□ □ □ □
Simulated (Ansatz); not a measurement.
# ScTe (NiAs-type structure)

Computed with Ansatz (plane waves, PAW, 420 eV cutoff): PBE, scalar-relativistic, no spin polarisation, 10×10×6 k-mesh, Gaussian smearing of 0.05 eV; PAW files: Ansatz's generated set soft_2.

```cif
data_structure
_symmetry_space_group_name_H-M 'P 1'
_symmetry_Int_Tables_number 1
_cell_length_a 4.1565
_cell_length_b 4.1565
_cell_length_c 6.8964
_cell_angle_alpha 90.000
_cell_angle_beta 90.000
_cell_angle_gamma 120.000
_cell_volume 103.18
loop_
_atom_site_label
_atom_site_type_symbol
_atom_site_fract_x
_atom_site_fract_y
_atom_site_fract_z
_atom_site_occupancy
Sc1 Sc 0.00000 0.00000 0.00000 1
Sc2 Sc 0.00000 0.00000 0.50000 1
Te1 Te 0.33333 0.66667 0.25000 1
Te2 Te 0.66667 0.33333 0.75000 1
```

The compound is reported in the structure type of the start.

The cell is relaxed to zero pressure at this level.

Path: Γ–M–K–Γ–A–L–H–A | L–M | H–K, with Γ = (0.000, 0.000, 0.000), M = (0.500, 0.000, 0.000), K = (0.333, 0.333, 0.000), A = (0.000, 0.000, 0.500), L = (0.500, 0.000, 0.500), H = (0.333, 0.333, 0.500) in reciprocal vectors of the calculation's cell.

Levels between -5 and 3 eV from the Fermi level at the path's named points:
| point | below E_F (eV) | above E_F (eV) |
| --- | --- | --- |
□ □ □ □

§ **Requirement**
Could you retype every record above exactly as it appears?

§ **Worked solution**
Simulated (Ansatz); not a measurement.
# ScTe (NiAs-type structure)

Computed with Ansatz (plane waves, PAW, 420 eV cutoff): PBE, scalar-relativistic, no spin polarisation, 10×10×6 k-mesh, Gaussian smearing of 0.05 eV; PAW files: Ansatz's generated set soft_2.

```cif
data_structure
_symmetry_space_group_name_H-M 'P 1'
_symmetry_Int_Tables_number 1
_cell_length_a 4.1565
_cell_length_b 4.1565
_cell_length_c 6.8964
_cell_angle_alpha 90.000
_cell_angle_beta 90.000
_cell_angle_gamma 120.000
_cell_volume 103.18
loop_
_atom_site_label
_atom_site_type_symbol
_atom_site_fract_x
_atom_site_fract_y
_atom_site_fract_z
_atom_site_occupancy
Sc1 Sc 0.00000 0.00000 0.00000 1
Sc2 Sc 0.00000 0.00000 0.50000 1
Te1 Te 0.33333 0.66667 0.25000 1
Te2 Te 0.66667 0.33333 0.75000 1
```

The compound is reported in the structure type of the start.

The cell is relaxed to zero pressure at this level.

Path: Γ–M–K–Γ–A–L–H–A | L–M | H–K, with Γ = (0.000, 0.000, 0.000), M = (0.500, 0.000, 0.000), K = (0.333, 0.333, 0.000), A = (0.000, 0.000, 0.500), L = (0.500, 0.000, 0.500), H = (0.333, 0.333, 0.500) in reciprocal vectors of the calculation's cell.

Levels between -5 and 3 eV from the Fermi level at the path's named points:
| point | below E_F (eV) | above E_F (eV) |
| --- | --- | --- |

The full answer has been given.